> _GIVEN INFORMATION_
»»
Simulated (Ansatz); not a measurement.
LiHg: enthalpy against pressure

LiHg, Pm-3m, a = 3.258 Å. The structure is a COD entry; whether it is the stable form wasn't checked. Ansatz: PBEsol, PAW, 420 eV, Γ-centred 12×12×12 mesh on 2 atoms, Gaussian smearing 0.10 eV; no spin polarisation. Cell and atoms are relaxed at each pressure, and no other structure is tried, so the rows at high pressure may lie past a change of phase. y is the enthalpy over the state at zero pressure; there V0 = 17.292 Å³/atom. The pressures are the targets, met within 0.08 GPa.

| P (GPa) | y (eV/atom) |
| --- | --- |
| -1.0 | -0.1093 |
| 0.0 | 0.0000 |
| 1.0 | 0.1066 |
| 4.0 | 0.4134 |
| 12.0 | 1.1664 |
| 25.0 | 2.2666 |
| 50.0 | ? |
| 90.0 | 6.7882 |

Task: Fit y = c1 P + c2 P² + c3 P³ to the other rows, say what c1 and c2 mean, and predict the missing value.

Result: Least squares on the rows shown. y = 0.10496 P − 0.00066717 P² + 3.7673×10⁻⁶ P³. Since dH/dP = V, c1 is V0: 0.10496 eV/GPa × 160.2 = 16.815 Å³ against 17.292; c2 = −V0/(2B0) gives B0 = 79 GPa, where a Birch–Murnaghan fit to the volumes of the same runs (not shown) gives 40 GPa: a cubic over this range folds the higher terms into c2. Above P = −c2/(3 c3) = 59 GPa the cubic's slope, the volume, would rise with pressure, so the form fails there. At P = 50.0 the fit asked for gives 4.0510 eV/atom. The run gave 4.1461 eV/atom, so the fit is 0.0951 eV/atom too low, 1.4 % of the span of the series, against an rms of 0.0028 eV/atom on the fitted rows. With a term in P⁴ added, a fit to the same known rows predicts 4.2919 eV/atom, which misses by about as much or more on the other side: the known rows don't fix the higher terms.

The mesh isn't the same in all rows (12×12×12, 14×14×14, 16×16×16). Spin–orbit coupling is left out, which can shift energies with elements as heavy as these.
««

> _WORK ORDER_
Repeat the entries above exactly, from the first line through the line containing "90.0 | 6.7882 |".

> _SOLUTION_
Simulated (Ansatz); not a measurement.
LiHg: enthalpy against pressure

LiHg, Pm-3m, a = 3.258 Å. The structure is a COD entry; whether it is the stable form wasn't checked. Ansatz: PBEsol, PAW, 420 eV, Γ-centred 12×12×12 mesh on 2 atoms, Gaussian smearing 0.10 eV; no spin polarisation. Cell and atoms are relaxed at each pressure, and no other structure is tried, so the rows at high pressure may lie past a change of phase. y is the enthalpy over the state at zero pressure; there V0 = 17.292 Å³/atom. The pressures are the targets, met within 0.08 GPa.

| P (GPa) | y (eV/atom) |
| --- | --- |
| -1.0 | -0.1093 |
| 0.0 | 0.0000 |
| 1.0 | 0.1066 |
| 4.0 | 0.4134 |
| 12.0 | 1.1664 |
| 25.0 | 2.2666 |
| 50.0 | ? |
| 90.0 | 6.7882 |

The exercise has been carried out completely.